→ Study material
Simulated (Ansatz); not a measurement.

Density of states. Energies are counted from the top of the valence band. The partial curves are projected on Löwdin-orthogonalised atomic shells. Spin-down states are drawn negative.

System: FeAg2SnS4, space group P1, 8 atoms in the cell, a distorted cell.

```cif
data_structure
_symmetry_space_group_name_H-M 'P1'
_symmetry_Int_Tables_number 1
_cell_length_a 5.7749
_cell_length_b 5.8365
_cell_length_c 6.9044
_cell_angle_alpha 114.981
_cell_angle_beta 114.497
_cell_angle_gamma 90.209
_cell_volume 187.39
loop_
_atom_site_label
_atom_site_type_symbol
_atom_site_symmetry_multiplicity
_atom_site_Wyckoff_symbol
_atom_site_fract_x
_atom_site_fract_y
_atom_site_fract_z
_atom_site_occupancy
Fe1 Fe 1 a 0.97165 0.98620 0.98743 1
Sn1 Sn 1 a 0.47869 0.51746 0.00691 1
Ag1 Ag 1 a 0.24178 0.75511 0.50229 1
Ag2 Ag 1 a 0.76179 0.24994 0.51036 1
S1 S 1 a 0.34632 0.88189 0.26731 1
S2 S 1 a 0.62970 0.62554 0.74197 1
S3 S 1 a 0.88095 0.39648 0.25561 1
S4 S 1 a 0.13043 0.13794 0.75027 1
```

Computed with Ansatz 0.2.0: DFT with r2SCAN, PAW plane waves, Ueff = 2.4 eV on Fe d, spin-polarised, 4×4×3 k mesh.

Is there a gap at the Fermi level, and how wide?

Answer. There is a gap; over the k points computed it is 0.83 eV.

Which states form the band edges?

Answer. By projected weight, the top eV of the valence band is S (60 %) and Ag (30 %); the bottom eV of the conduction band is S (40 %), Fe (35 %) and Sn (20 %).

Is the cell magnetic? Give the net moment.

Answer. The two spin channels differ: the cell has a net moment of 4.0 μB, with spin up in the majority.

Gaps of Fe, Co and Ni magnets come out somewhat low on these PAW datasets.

→ Work task
Only the lines from the beginning of the entries through the line bearing "Answer. The two" should be returned, each exactly as written.

→ Task solution
Simulated (Ansatz); not a measurement.

Density of states. Energies are counted from the top of the valence band. The partial curves are projected on Löwdin-orthogonalised atomic shells. Spin-down states are drawn negative.

System: FeAg2SnS4, space group P1, 8 atoms in the cell, a distorted cell.

```cif
data_structure
_symmetry_space_group_name_H-M 'P1'
_symmetry_Int_Tables_number 1
_cell_length_a 5.7749
_cell_length_b 5.8365
_cell_length_c 6.9044
_cell_angle_alpha 114.981
_cell_angle_beta 114.497
_cell_angle_gamma 90.209
_cell_volume 187.39
loop_
_atom_site_label
_atom_site_type_symbol
_atom_site_symmetry_multiplicity
_atom_site_Wyckoff_symbol
_atom_site_fract_x
_atom_site_fract_y
_atom_site_fract_z
_atom_site_occupancy
Fe1 Fe 1 a 0.97165 0.98620 0.98743 1
Sn1 Sn 1 a 0.47869 0.51746 0.00691 1
Ag1 Ag 1 a 0.24178 0.75511 0.50229 1
Ag2 Ag 1 a 0.76179 0.24994 0.51036 1
S1 S 1 a 0.34632 0.88189 0.26731 1
S2 S 1 a 0.62970 0.62554 0.74197 1
S3 S 1 a 0.88095 0.39648 0.25561 1
S4 S 1 a 0.13043 0.13794 0.75027 1
```

Computed with Ansatz 0.2.0: DFT with r2SCAN, PAW plane waves, Ueff = 2.4 eV on Fe d, spin-polarised, 4×4×3 k mesh.

Is there a gap at the Fermi level, and how wide?

Answer. There is a gap; over the k points computed it is 0.83 eV.

Which states form the band edges?

Answer. By projected weight, the top eV of the valence band is S (60 %) and Ag (30 %); the bottom eV of the conduction band is S (40 %), Fe (35 %) and Sn (20 %).

Is the cell magnetic? Give the net moment.

Answer. The two spin channels differ: the cell has a net moment of 4.0 μB, with spin up in the majority.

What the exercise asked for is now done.